Reproduce every entry exactly as written.

═════ ENTRIES SHOWN ═════

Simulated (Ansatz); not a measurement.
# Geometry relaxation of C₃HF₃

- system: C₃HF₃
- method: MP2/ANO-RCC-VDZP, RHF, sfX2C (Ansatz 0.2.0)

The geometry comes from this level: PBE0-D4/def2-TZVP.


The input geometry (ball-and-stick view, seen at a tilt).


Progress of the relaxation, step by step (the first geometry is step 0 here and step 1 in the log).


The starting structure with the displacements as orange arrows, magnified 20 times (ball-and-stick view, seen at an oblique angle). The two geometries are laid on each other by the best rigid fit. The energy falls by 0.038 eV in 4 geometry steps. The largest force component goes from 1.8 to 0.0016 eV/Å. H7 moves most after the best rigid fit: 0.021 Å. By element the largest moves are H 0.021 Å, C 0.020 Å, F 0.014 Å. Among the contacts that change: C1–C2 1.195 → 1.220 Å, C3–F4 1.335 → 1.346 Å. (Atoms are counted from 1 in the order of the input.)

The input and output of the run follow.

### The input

═════

### ANSWER SECTION:
Simulated (Ansatz); not a measurement.
# Geometry relaxation of C₃HF₃

- system: C₃HF₃
- method: MP2/ANO-RCC-VDZP, RHF, sfX2C (Ansatz 0.2.0)

The geometry comes from this level: PBE0-D4/def2-TZVP.


The input geometry (ball-and-stick view, seen at a tilt).


Progress of the relaxation, step by step (the first geometry is step 0 here and step 1 in the log).


The starting structure with the displacements as orange arrows, magnified 20 times (ball-and-stick view, seen at an oblique angle). The two geometries are laid on each other by the best rigid fit. The energy falls by 0.038 eV in 4 geometry steps. The largest force component goes from 1.8 to 0.0016 eV/Å. H7 moves most after the best rigid fit: 0.021 Å. By element the largest moves are H 0.021 Å, C 0.020 Å, F 0.014 Å. Among the contacts that change: C1–C2 1.195 → 1.220 Å, C3–F4 1.335 → 1.346 Å. (Atoms are counted from 1 in the order of the input.)

The input and output of the run follow.

### The input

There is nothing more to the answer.